• **Entries provided**
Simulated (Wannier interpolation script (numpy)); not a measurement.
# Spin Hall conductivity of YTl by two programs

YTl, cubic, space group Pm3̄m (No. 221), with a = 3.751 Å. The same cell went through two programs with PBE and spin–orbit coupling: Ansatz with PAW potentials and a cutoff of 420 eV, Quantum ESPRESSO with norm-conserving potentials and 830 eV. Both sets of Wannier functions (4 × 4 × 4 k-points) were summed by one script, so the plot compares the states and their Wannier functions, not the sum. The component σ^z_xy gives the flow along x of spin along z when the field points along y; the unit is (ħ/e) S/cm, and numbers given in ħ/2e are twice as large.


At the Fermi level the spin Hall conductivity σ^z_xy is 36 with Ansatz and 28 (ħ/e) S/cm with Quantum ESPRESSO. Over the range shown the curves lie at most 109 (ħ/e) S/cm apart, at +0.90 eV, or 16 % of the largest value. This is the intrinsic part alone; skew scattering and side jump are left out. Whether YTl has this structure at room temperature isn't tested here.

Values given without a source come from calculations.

• **Requirement**
Every record above must be printed again exactly as it stands.

• **Response**
Simulated (Wannier interpolation script (numpy)); not a measurement.
# Spin Hall conductivity of YTl by two programs

YTl, cubic, space group Pm3̄m (No. 221), with a = 3.751 Å. The same cell went through two programs with PBE and spin–orbit coupling: Ansatz with PAW potentials and a cutoff of 420 eV, Quantum ESPRESSO with norm-conserving potentials and 830 eV. Both sets of Wannier functions (4 × 4 × 4 k-points) were summed by one script, so the plot compares the states and their Wannier functions, not the sum. The component σ^z_xy gives the flow along x of spin along z when the field points along y; the unit is (ħ/e) S/cm, and numbers given in ħ/2e are twice as large.


At the Fermi level the spin Hall conductivity σ^z_xy is 36 with Ansatz and 28 (ħ/e) S/cm with Quantum ESPRESSO. Over the range shown the curves lie at most 109 (ħ/e) S/cm apart, at +0.90 eV, or 16 % of the largest value. This is the intrinsic part alone; skew scattering and side jump are left out. Whether YTl has this structure at room temperature isn't tested here.

Values given without a source come from calculations.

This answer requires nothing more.